-------- Data to examine

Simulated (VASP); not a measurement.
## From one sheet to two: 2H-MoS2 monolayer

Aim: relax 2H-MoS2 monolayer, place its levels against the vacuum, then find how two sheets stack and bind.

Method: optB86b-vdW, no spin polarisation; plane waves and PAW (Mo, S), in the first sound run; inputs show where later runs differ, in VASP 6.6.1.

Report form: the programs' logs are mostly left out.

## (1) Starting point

----------------

Work order: Everything in the listing is to be restated exactly.

Reply:
Simulated (VASP); not a measurement.
## From one sheet to two: 2H-MoS2 monolayer

Aim: relax 2H-MoS2 monolayer, place its levels against the vacuum, then find how two sheets stack and bind.

Method: optB86b-vdW, no spin polarisation; plane waves and PAW (Mo, S), in the first sound run; inputs show where later runs differ, in VASP 6.6.1.

Report form: the programs' logs are mostly left out.

## (1) Starting point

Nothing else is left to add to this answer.